# [ACTIVITY]
The records come next. Copy all of them exactly.

# [LISTED RECORDS]
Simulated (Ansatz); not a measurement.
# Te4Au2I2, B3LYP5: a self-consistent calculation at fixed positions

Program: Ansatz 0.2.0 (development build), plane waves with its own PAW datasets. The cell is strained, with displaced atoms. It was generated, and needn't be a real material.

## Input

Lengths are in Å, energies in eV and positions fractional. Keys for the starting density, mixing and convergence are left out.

# [YOUR RESPONSE]
Simulated (Ansatz); not a measurement.
# Te4Au2I2, B3LYP5: a self-consistent calculation at fixed positions

Program: Ansatz 0.2.0 (development build), plane waves with its own PAW datasets. The cell is strained, with displaced atoms. It was generated, and needn't be a real material.

## Input

Lengths are in Å, energies in eV and positions fractional. Keys for the starting density, mixing and convergence are left out.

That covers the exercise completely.